Data section |
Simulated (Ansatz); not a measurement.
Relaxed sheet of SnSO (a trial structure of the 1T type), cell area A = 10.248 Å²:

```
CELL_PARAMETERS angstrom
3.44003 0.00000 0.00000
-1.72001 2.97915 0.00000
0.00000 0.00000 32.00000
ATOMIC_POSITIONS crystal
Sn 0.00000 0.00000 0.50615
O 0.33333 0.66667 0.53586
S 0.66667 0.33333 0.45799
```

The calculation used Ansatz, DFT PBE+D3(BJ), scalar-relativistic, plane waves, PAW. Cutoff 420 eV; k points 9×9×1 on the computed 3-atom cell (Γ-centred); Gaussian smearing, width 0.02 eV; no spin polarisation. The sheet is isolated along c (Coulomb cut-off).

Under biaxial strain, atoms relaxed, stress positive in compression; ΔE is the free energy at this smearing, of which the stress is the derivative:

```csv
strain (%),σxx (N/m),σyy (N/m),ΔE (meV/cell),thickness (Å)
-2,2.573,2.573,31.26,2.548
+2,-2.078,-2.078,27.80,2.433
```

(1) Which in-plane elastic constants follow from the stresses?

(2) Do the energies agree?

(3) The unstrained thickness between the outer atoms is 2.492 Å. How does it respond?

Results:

Work task | Copy exactly the lines that run from the first line of the data to the line containing "(3) The unstrained", please, with both ends included and nothing else.

Task output |
Simulated (Ansatz); not a measurement.
Relaxed sheet of SnSO (a trial structure of the 1T type), cell area A = 10.248 Å²:

```
CELL_PARAMETERS angstrom
3.44003 0.00000 0.00000
-1.72001 2.97915 0.00000
0.00000 0.00000 32.00000
ATOMIC_POSITIONS crystal
Sn 0.00000 0.00000 0.50615
O 0.33333 0.66667 0.53586
S 0.66667 0.33333 0.45799
```

The calculation used Ansatz, DFT PBE+D3(BJ), scalar-relativistic, plane waves, PAW. Cutoff 420 eV; k points 9×9×1 on the computed 3-atom cell (Γ-centred); Gaussian smearing, width 0.02 eV; no spin polarisation. The sheet is isolated along c (Coulomb cut-off).

Under biaxial strain, atoms relaxed, stress positive in compression; ΔE is the free energy at this smearing, of which the stress is the derivative:

```csv
strain (%),σxx (N/m),σyy (N/m),ΔE (meV/cell),thickness (Å)
-2,2.573,2.573,31.26,2.548
+2,-2.078,-2.078,27.80,2.433
```

(1) Which in-plane elastic constants follow from the stresses?

(2) Do the energies agree?

(3) The unstrained thickness between the outer atoms is 2.492 Å. How does it respond?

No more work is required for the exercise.